**WORK INSTRUCTION:** Only the lines below starting at the one containing "B. Nb2GaC, P6_3/mmc" and ending at the one containing "C. NbCuN2, R-3m (Nb on 3b, Cu on 3a, N on 6c)" belong in the answer, each copied exactly.

**EXCERPTED RECORDS:**
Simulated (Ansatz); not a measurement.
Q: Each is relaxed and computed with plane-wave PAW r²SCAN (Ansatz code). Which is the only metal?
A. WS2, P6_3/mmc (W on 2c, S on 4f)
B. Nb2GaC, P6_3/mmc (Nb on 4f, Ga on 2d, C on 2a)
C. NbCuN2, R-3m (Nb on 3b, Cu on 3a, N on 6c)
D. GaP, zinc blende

**EXERCISE RESULT:**
B. Nb2GaC, P6_3/mmc (Nb on 4f, Ga on 2d, C on 2a)
C. NbCuN2, R-3m (Nb on 3b, Cu on 3a, N on 6c)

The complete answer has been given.